____________________

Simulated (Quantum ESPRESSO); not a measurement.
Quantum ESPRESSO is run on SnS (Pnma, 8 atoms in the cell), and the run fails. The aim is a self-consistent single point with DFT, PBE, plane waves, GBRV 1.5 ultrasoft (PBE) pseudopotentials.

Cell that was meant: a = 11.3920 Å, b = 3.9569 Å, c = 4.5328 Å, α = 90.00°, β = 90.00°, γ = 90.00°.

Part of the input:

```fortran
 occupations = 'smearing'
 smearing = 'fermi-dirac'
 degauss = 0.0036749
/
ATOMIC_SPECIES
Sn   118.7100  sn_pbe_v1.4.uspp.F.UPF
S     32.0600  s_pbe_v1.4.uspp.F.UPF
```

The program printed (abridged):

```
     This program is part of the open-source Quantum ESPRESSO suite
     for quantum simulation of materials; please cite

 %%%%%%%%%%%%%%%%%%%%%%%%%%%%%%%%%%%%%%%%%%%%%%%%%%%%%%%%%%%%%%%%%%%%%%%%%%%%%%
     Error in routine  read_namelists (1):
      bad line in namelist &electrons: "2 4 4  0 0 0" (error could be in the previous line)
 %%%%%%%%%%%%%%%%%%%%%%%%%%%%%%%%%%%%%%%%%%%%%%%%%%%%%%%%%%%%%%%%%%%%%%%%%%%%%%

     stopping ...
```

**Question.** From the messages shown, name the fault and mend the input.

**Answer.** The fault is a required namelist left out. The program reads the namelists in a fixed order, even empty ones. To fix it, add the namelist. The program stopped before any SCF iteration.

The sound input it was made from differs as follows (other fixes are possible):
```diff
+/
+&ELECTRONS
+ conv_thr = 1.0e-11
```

____________________

■ ASSIGNED TASK
Output the entire set of records exactly as shown.

■ PROBLEM SOLUTION
Simulated (Quantum ESPRESSO); not a measurement.
Quantum ESPRESSO is run on SnS (Pnma, 8 atoms in the cell), and the run fails. The aim is a self-consistent single point with DFT, PBE, plane waves, GBRV 1.5 ultrasoft (PBE) pseudopotentials.

Cell that was meant: a = 11.3920 Å, b = 3.9569 Å, c = 4.5328 Å, α = 90.00°, β = 90.00°, γ = 90.00°.

Part of the input:

```fortran
 occupations = 'smearing'
 smearing = 'fermi-dirac'
 degauss = 0.0036749
/
ATOMIC_SPECIES
Sn   118.7100  sn_pbe_v1.4.uspp.F.UPF
S     32.0600  s_pbe_v1.4.uspp.F.UPF
```

The program printed (abridged):

```
     This program is part of the open-source Quantum ESPRESSO suite
     for quantum simulation of materials; please cite

 %%%%%%%%%%%%%%%%%%%%%%%%%%%%%%%%%%%%%%%%%%%%%%%%%%%%%%%%%%%%%%%%%%%%%%%%%%%%%%
     Error in routine  read_namelists (1):
      bad line in namelist &electrons: "2 4 4  0 0 0" (error could be in the previous line)
 %%%%%%%%%%%%%%%%%%%%%%%%%%%%%%%%%%%%%%%%%%%%%%%%%%%%%%%%%%%%%%%%%%%%%%%%%%%%%%

     stopping ...
```

**Question.** From the messages shown, name the fault and mend the input.

**Answer.** The fault is a required namelist left out. The program reads the namelists in a fixed order, even empty ones. To fix it, add the namelist. The program stopped before any SCF iteration.

The sound input it was made from differs as follows (other fixes are possible):
```diff
+/
+&ELECTRONS
+ conv_thr = 1.0e-11
```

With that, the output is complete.